SOURCE INFORMATION =
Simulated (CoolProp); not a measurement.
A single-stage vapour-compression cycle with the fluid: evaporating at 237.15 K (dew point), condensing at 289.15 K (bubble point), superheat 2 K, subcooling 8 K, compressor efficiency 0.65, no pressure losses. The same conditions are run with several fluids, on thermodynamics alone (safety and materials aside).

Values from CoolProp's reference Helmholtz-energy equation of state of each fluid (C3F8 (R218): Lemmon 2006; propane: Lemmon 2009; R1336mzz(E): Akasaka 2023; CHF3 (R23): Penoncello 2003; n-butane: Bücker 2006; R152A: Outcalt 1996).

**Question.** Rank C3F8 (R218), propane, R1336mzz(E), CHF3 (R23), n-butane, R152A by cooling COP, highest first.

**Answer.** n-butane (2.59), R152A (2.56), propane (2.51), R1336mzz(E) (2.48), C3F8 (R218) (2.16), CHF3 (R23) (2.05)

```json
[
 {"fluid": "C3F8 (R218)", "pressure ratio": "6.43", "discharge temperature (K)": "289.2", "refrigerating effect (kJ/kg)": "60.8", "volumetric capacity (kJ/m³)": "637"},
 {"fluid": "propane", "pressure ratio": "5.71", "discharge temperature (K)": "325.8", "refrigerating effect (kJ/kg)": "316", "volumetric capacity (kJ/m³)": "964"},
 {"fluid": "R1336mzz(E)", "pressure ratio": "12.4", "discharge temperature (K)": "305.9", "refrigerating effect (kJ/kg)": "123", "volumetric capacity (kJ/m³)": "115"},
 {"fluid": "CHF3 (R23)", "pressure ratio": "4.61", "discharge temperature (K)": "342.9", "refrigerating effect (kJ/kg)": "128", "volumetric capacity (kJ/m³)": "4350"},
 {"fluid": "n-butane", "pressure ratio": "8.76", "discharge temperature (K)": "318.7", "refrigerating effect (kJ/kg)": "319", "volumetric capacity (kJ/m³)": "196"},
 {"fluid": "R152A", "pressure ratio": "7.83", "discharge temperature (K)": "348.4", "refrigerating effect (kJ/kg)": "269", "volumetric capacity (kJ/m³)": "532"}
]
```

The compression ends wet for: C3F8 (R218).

WORK ITEM = Quote every line from the beginning of the entries up to and including the line that contains "A single-stage vapour-compression".

SOLUTION =
Simulated (CoolProp); not a measurement.
A single-stage vapour-compression cycle with the fluid: evaporating at 237.15 K (dew point), condensing at 289.15 K (bubble point), superheat 2 K, subcooling 8 K, compressor efficiency 0.65, no pressure losses. The same conditions are run with several fluids, on thermodynamics alone (safety and materials aside).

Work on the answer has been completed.